REQUIREMENT: Exactly repeat the full listing that follows.

INFORMATION:
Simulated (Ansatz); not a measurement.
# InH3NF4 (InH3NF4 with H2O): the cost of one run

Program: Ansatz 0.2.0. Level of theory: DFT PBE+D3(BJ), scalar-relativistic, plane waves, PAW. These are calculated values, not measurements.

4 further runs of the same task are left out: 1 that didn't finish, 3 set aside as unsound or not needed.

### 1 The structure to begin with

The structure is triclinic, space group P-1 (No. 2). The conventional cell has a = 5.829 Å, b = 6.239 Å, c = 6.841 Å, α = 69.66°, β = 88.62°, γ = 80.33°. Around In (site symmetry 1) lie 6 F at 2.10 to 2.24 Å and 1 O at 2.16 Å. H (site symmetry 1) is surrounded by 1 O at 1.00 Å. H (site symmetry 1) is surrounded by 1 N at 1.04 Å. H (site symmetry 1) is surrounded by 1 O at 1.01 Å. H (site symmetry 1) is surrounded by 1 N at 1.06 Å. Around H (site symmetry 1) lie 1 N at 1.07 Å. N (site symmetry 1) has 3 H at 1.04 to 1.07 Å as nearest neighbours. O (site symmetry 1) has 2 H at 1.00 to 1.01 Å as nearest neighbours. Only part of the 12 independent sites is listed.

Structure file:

TASK SOLUTION:
Simulated (Ansatz); not a measurement.
# InH3NF4 (InH3NF4 with H2O): the cost of one run

Program: Ansatz 0.2.0. Level of theory: DFT PBE+D3(BJ), scalar-relativistic, plane waves, PAW. These are calculated values, not measurements.

4 further runs of the same task are left out: 1 that didn't finish, 3 set aside as unsound or not needed.

### 1 The structure to begin with

The structure is triclinic, space group P-1 (No. 2). The conventional cell has a = 5.829 Å, b = 6.239 Å, c = 6.841 Å, α = 69.66°, β = 88.62°, γ = 80.33°. Around In (site symmetry 1) lie 6 F at 2.10 to 2.24 Å and 1 O at 2.16 Å. H (site symmetry 1) is surrounded by 1 O at 1.00 Å. H (site symmetry 1) is surrounded by 1 N at 1.04 Å. H (site symmetry 1) is surrounded by 1 O at 1.01 Å. H (site symmetry 1) is surrounded by 1 N at 1.06 Å. Around H (site symmetry 1) lie 1 N at 1.07 Å. N (site symmetry 1) has 3 H at 1.04 to 1.07 Å as nearest neighbours. O (site symmetry 1) has 2 H at 1.00 to 1.01 Å as nearest neighbours. Only part of the 12 independent sites is listed.

Structure file:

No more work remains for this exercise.